· · · · · · ·

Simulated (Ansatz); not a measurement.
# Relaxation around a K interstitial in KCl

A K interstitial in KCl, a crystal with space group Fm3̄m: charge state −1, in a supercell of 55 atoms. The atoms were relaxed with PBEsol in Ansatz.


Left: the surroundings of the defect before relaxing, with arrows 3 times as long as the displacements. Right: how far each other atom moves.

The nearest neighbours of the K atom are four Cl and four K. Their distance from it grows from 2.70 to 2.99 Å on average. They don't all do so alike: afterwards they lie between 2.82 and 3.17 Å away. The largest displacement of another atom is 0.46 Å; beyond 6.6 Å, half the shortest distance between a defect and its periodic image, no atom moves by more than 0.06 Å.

· · · · · · ·

◆ **Work order**
All lines above from the line with "# Relaxation around a K interstitial in KCl" through the line with "Left: the surroundings", both included, are to be set down exactly, with nothing else.

◆ **Your solution**
# Relaxation around a K interstitial in KCl

A K interstitial in KCl, a crystal with space group Fm3̄m: charge state −1, in a supercell of 55 atoms. The atoms were relaxed with PBEsol in Ansatz.


Left: the surroundings of the defect before relaxing, with arrows 3 times as long as the displacements. Right: how far each other atom moves.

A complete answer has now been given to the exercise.